What is needed is an exact copy of the lines in the listing below, from the one with "-33.5 | -1.22 |" up to and including the one with "-17.7 | -19.1 |", with no other lines.

*Extracted records*

◆ ◆ ◆ ◆ ◆ ◆ ◆

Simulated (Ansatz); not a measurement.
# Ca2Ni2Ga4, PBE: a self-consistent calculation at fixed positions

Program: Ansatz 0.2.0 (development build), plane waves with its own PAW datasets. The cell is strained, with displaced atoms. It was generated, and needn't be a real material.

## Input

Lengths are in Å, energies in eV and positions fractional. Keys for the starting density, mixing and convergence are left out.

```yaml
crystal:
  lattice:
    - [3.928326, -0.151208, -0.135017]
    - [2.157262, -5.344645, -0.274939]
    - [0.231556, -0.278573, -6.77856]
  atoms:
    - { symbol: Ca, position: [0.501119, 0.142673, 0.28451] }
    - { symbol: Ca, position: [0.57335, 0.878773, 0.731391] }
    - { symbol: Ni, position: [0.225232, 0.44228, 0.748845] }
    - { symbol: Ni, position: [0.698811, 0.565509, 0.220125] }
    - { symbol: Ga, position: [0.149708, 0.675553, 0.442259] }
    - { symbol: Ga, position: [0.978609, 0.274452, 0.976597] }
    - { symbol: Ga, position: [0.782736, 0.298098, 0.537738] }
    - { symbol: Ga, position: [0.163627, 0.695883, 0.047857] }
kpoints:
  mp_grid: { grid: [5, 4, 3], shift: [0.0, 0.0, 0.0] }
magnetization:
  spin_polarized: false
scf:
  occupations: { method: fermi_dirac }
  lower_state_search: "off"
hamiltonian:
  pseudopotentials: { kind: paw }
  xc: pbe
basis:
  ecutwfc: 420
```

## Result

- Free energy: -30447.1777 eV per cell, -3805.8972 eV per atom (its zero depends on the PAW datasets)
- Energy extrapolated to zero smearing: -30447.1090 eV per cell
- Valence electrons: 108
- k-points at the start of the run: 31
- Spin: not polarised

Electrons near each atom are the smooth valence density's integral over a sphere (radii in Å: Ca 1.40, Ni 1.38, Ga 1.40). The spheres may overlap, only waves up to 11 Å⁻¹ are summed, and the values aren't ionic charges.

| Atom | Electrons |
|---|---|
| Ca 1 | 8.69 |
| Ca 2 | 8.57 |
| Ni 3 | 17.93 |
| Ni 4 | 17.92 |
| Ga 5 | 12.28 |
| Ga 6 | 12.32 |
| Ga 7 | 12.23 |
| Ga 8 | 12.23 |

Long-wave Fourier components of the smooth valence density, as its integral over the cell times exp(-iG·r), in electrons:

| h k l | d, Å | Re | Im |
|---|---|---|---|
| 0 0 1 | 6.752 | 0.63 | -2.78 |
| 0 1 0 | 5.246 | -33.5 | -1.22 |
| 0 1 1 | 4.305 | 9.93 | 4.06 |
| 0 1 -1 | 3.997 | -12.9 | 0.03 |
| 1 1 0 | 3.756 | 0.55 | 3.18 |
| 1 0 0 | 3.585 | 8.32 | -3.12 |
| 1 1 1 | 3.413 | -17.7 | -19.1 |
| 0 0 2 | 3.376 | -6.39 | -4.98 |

◆ ◆ ◆ ◆ ◆ ◆ ◆

*Task solution*
| 0 1 0 | 5.246 | -33.5 | -1.22 |
| 0 1 1 | 4.305 | 9.93 | 4.06 |
| 0 1 -1 | 3.997 | -12.9 | 0.03 |
| 1 1 0 | 3.756 | 0.55 | 3.18 |
| 1 0 0 | 3.585 | 8.32 | -3.12 |
| 1 1 1 | 3.413 | -17.7 | -19.1 |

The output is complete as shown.